Assigned task =>
Records appear below. Give all of them again, exactly.

Source material =>
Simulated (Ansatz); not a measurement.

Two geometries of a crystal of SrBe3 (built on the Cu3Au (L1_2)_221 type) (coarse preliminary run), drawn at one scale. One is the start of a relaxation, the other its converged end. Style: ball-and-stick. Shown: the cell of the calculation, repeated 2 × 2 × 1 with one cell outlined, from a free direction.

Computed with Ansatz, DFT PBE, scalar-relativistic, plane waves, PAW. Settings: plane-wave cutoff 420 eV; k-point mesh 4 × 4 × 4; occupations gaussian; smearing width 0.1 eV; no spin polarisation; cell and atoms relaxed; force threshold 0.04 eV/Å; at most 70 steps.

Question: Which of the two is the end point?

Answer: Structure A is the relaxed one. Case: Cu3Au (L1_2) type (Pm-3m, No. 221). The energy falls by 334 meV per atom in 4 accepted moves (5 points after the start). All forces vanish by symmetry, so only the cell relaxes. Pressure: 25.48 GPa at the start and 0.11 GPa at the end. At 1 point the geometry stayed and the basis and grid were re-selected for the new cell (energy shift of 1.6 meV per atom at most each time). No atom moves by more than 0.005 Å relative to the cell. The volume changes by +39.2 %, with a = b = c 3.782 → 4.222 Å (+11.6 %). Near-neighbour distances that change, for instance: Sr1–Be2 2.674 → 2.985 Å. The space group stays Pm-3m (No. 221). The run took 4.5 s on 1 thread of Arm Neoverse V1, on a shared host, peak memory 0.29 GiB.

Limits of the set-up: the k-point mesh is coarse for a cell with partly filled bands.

Exercise response =>
Simulated (Ansatz); not a measurement.

Two geometries of a crystal of SrBe3 (built on the Cu3Au (L1_2)_221 type) (coarse preliminary run), drawn at one scale. One is the start of a relaxation, the other its converged end. Style: ball-and-stick. Shown: the cell of the calculation, repeated 2 × 2 × 1 with one cell outlined, from a free direction.

Computed with Ansatz, DFT PBE, scalar-relativistic, plane waves, PAW. Settings: plane-wave cutoff 420 eV; k-point mesh 4 × 4 × 4; occupations gaussian; smearing width 0.1 eV; no spin polarisation; cell and atoms relaxed; force threshold 0.04 eV/Å; at most 70 steps.

Question: Which of the two is the end point?

Answer: Structure A is the relaxed one. Case: Cu3Au (L1_2) type (Pm-3m, No. 221). The energy falls by 334 meV per atom in 4 accepted moves (5 points after the start). All forces vanish by symmetry, so only the cell relaxes. Pressure: 25.48 GPa at the start and 0.11 GPa at the end. At 1 point the geometry stayed and the basis and grid were re-selected for the new cell (energy shift of 1.6 meV per atom at most each time). No atom moves by more than 0.005 Å relative to the cell. The volume changes by +39.2 %, with a = b = c 3.782 → 4.222 Å (+11.6 %). Near-neighbour distances that change, for instance: Sr1–Be2 2.674 → 2.985 Å. The space group stays Pm-3m (No. 221). The run took 4.5 s on 1 thread of Arm Neoverse V1, on a shared host, peak memory 0.29 GiB.

Limits of the set-up: the k-point mesh is coarse for a cell with partly filled bands.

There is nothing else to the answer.